* _Provided records_:
────────

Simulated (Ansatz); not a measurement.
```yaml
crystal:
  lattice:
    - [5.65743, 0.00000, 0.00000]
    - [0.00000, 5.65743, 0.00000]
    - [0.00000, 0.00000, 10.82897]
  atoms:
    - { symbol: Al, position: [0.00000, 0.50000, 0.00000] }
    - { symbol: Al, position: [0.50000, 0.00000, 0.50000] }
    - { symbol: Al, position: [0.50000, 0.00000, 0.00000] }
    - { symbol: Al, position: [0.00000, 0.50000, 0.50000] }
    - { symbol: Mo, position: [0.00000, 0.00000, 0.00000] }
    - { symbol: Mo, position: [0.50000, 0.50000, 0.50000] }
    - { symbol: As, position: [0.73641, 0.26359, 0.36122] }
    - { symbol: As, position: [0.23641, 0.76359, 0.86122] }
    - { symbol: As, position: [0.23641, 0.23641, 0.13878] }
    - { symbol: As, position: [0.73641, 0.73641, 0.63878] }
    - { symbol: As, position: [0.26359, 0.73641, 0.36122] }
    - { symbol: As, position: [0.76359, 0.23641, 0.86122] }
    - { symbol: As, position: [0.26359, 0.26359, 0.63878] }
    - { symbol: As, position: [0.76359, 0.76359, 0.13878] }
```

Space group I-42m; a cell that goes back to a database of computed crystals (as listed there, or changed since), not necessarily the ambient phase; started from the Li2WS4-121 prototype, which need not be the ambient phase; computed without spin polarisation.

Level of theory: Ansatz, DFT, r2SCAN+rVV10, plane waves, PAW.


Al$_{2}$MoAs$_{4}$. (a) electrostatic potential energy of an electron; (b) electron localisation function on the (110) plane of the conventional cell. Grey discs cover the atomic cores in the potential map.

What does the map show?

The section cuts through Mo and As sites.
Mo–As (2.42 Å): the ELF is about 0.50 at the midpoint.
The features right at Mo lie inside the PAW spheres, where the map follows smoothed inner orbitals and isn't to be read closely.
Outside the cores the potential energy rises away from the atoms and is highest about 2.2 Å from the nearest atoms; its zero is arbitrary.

────────

* _Task item_: What you give back must match the material exactly, beginning with its first line and ending with the line holding "The features right".

* _Expected answer_:
Simulated (Ansatz); not a measurement.
```yaml
crystal:
  lattice:
    - [5.65743, 0.00000, 0.00000]
    - [0.00000, 5.65743, 0.00000]
    - [0.00000, 0.00000, 10.82897]
  atoms:
    - { symbol: Al, position: [0.00000, 0.50000, 0.00000] }
    - { symbol: Al, position: [0.50000, 0.00000, 0.50000] }
    - { symbol: Al, position: [0.50000, 0.00000, 0.00000] }
    - { symbol: Al, position: [0.00000, 0.50000, 0.50000] }
    - { symbol: Mo, position: [0.00000, 0.00000, 0.00000] }
    - { symbol: Mo, position: [0.50000, 0.50000, 0.50000] }
    - { symbol: As, position: [0.73641, 0.26359, 0.36122] }
    - { symbol: As, position: [0.23641, 0.76359, 0.86122] }
    - { symbol: As, position: [0.23641, 0.23641, 0.13878] }
    - { symbol: As, position: [0.73641, 0.73641, 0.63878] }
    - { symbol: As, position: [0.26359, 0.73641, 0.36122] }
    - { symbol: As, position: [0.76359, 0.23641, 0.86122] }
    - { symbol: As, position: [0.26359, 0.26359, 0.63878] }
    - { symbol: As, position: [0.76359, 0.76359, 0.13878] }
```

Space group I-42m; a cell that goes back to a database of computed crystals (as listed there, or changed since), not necessarily the ambient phase; started from the Li2WS4-121 prototype, which need not be the ambient phase; computed without spin polarisation.

Level of theory: Ansatz, DFT, r2SCAN+rVV10, plane waves, PAW.


Al$_{2}$MoAs$_{4}$. (a) electrostatic potential energy of an electron; (b) electron localisation function on the (110) plane of the conventional cell. Grey discs cover the atomic cores in the potential map.

What does the map show?

The section cuts through Mo and As sites.
Mo–As (2.42 Å): the ELF is about 0.50 at the midpoint.
The features right at Mo lie inside the PAW spheres, where the map follows smoothed inner orbitals and isn't to be read closely.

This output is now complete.